(STORED DATA)
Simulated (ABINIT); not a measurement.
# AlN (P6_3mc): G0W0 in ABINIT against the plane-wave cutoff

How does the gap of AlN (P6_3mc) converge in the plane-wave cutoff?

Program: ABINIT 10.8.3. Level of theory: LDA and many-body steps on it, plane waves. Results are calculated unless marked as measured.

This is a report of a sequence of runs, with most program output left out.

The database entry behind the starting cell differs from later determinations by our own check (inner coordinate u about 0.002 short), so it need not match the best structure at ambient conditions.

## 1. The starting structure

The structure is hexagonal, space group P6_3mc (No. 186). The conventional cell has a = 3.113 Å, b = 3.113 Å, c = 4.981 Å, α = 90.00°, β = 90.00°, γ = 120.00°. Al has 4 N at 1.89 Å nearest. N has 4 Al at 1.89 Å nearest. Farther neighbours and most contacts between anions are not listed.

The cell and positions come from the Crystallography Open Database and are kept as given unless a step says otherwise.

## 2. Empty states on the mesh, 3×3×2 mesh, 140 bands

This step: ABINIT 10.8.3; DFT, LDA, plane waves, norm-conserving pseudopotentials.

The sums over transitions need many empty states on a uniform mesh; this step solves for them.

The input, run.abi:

(EXERCISE) Output the entries above in their entirety, exactly as written.

(EXERCISE RESPONSE)
Simulated (ABINIT); not a measurement.
# AlN (P6_3mc): G0W0 in ABINIT against the plane-wave cutoff

How does the gap of AlN (P6_3mc) converge in the plane-wave cutoff?

Program: ABINIT 10.8.3. Level of theory: LDA and many-body steps on it, plane waves. Results are calculated unless marked as measured.

This is a report of a sequence of runs, with most program output left out.

The database entry behind the starting cell differs from later determinations by our own check (inner coordinate u about 0.002 short), so it need not match the best structure at ambient conditions.

## 1. The starting structure

The structure is hexagonal, space group P6_3mc (No. 186). The conventional cell has a = 3.113 Å, b = 3.113 Å, c = 4.981 Å, α = 90.00°, β = 90.00°, γ = 120.00°. Al has 4 N at 1.89 Å nearest. N has 4 Al at 1.89 Å nearest. Farther neighbours and most contacts between anions are not listed.

The cell and positions come from the Crystallography Open Database and are kept as given unless a step says otherwise.

## 2. Empty states on the mesh, 3×3×2 mesh, 140 bands

This step: ABINIT 10.8.3; DFT, LDA, plane waves, norm-conserving pseudopotentials.

The sums over transitions need many empty states on a uniform mesh; this step solves for them.

The input, run.abi:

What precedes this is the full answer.